**Records shown:**
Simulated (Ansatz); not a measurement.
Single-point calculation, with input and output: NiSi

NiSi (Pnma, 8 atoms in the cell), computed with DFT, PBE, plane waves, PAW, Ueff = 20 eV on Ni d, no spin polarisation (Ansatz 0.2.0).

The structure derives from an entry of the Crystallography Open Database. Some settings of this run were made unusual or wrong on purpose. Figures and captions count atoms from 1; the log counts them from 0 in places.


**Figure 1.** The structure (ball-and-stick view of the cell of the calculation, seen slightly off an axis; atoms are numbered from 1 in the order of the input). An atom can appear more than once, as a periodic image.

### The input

**Work task:**
An exact transcript of all the records is the expected result.

**Exercise answer:**
Simulated (Ansatz); not a measurement.
Single-point calculation, with input and output: NiSi

NiSi (Pnma, 8 atoms in the cell), computed with DFT, PBE, plane waves, PAW, Ueff = 20 eV on Ni d, no spin polarisation (Ansatz 0.2.0).

The structure derives from an entry of the Crystallography Open Database. Some settings of this run were made unusual or wrong on purpose. Figures and captions count atoms from 1; the log counts them from 0 in places.


**Figure 1.** The structure (ball-and-stick view of the cell of the calculation, seen slightly off an axis; atoms are numbered from 1 in the order of the input). An atom can appear more than once, as a periodic image.

### The input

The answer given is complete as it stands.